_Activity_
Your task is to reproduce exactly the lines that run from the beginning of the data through the line where "Quantum ESPRESSO 7.5;" appears.

_Data excerpts_
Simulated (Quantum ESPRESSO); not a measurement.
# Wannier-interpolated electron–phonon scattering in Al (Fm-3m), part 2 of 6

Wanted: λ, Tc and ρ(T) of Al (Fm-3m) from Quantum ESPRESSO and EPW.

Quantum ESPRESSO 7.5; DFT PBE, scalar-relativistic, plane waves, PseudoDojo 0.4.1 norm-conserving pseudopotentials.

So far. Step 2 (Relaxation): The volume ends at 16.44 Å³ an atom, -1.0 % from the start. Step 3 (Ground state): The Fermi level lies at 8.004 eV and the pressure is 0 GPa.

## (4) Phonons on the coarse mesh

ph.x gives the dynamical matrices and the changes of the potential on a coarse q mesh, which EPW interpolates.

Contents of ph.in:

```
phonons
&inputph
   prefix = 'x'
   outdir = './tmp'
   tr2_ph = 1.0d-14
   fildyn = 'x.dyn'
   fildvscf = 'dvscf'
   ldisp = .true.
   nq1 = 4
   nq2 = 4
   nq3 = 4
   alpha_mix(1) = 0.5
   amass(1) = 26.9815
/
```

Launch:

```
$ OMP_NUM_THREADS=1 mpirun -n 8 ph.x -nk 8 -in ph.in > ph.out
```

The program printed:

_Task answer_
Simulated (Quantum ESPRESSO); not a measurement.
# Wannier-interpolated electron–phonon scattering in Al (Fm-3m), part 2 of 6

Wanted: λ, Tc and ρ(T) of Al (Fm-3m) from Quantum ESPRESSO and EPW.

Quantum ESPRESSO 7.5; DFT PBE, scalar-relativistic, plane waves, PseudoDojo 0.4.1 norm-conserving pseudopotentials.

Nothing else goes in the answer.